Provided data.
★ ★ ★ ★ ★
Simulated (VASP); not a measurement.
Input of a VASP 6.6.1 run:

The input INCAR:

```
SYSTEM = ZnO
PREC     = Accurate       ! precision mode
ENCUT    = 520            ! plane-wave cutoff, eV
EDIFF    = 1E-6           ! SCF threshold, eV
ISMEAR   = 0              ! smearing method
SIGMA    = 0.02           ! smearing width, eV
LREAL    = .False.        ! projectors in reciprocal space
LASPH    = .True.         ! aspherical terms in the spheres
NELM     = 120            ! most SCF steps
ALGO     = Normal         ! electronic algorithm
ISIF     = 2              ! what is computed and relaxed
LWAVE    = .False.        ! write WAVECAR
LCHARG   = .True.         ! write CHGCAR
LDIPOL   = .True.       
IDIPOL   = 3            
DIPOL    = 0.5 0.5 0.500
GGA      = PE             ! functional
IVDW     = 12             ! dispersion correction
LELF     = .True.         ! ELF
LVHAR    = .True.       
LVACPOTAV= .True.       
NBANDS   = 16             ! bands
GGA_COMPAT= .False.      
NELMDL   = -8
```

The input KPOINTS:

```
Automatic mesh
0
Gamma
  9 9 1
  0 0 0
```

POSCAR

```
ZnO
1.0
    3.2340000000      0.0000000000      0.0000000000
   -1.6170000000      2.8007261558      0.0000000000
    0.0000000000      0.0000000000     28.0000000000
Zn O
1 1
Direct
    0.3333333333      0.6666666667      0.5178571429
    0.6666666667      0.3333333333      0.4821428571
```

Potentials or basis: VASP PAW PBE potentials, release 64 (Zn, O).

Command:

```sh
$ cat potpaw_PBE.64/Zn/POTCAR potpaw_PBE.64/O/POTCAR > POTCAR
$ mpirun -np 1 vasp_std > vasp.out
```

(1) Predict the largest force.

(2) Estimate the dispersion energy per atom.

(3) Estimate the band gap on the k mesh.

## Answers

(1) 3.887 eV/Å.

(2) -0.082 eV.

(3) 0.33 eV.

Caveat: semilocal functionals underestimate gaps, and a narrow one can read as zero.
★ ★ ★ ★ ★

Return the lines of the listing above exactly as they appear, starting with the first and stopping after the line that holds "(3) 0.33 eV.".

Simulated (VASP); not a measurement.
Input of a VASP 6.6.1 run:

The input INCAR:

```
SYSTEM = ZnO
PREC     = Accurate       ! precision mode
ENCUT    = 520            ! plane-wave cutoff, eV
EDIFF    = 1E-6           ! SCF threshold, eV
ISMEAR   = 0              ! smearing method
SIGMA    = 0.02           ! smearing width, eV
LREAL    = .False.        ! projectors in reciprocal space
LASPH    = .True.         ! aspherical terms in the spheres
NELM     = 120            ! most SCF steps
ALGO     = Normal         ! electronic algorithm
ISIF     = 2              ! what is computed and relaxed
LWAVE    = .False.        ! write WAVECAR
LCHARG   = .True.         ! write CHGCAR
LDIPOL   = .True.       
IDIPOL   = 3            
DIPOL    = 0.5 0.5 0.500
GGA      = PE             ! functional
IVDW     = 12             ! dispersion correction
LELF     = .True.         ! ELF
LVHAR    = .True.       
LVACPOTAV= .True.       
NBANDS   = 16             ! bands
GGA_COMPAT= .False.      
NELMDL   = -8
```

The input KPOINTS:

```
Automatic mesh
0
Gamma
  9 9 1
  0 0 0
```

POSCAR

```
ZnO
1.0
    3.2340000000      0.0000000000      0.0000000000
   -1.6170000000      2.8007261558      0.0000000000
    0.0000000000      0.0000000000     28.0000000000
Zn O
1 1
Direct
    0.3333333333      0.6666666667      0.5178571429
    0.6666666667      0.3333333333      0.4821428571
```

Potentials or basis: VASP PAW PBE potentials, release 64 (Zn, O).

Command:

```sh
$ cat potpaw_PBE.64/Zn/POTCAR potpaw_PBE.64/O/POTCAR > POTCAR
$ mpirun -np 1 vasp_std > vasp.out
```

(1) Predict the largest force.

(2) Estimate the dispersion energy per atom.

(3) Estimate the band gap on the k mesh.

## Answers

(1) 3.887 eV/Å.

(2) -0.082 eV.

(3) 0.33 eV.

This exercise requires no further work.